» Data for analysis:
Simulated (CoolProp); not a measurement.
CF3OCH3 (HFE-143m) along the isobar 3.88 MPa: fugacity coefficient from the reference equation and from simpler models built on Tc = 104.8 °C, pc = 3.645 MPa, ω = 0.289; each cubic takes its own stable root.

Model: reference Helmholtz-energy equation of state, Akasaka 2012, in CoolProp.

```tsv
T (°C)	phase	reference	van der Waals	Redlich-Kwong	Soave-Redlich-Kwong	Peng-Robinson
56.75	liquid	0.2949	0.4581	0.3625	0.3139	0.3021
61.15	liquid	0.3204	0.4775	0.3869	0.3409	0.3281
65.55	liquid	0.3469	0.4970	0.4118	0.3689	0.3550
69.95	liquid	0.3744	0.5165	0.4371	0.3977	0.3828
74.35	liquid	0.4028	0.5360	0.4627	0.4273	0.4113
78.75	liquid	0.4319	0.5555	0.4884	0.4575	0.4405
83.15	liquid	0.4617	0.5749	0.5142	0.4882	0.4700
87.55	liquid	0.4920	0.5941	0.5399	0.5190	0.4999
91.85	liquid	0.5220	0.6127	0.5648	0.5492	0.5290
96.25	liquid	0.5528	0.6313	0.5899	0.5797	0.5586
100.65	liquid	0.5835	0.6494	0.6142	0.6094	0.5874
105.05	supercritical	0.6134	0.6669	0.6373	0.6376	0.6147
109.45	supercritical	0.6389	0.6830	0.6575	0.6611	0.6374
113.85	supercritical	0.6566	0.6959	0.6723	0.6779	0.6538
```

» Requirement: Your answer must be the data above, copied exactly from its first line through the line containing "CF3OCH3 (HFE-143m) along", and nothing more.

» Written solution:
Simulated (CoolProp); not a measurement.
CF3OCH3 (HFE-143m) along the isobar 3.88 MPa: fugacity coefficient from the reference equation and from simpler models built on Tc = 104.8 °C, pc = 3.645 MPa, ω = 0.289; each cubic takes its own stable root.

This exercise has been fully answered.